* [Information provided]:
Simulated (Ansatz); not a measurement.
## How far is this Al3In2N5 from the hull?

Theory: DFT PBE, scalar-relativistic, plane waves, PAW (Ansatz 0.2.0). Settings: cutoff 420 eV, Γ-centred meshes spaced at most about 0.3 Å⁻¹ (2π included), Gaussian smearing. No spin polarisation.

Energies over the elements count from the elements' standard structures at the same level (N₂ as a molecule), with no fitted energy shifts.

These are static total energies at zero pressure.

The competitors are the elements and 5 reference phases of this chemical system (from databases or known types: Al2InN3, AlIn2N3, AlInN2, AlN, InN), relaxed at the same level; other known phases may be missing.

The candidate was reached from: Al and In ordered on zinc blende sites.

* [Work request]: Each record needs to be duplicated exactly.

* [Result]:
Simulated (Ansatz); not a measurement.
## How far is this Al3In2N5 from the hull?

Theory: DFT PBE, scalar-relativistic, plane waves, PAW (Ansatz 0.2.0). Settings: cutoff 420 eV, Γ-centred meshes spaced at most about 0.3 Å⁻¹ (2π included), Gaussian smearing. No spin polarisation.

Energies over the elements count from the elements' standard structures at the same level (N₂ as a molecule), with no fitted energy shifts.

These are static total energies at zero pressure.

The competitors are the elements and 5 reference phases of this chemical system (from databases or known types: Al2InN3, AlIn2N3, AlInN2, AlN, InN), relaxed at the same level; other known phases may be missing.

The candidate was reached from: Al and In ordered on zinc blende sites.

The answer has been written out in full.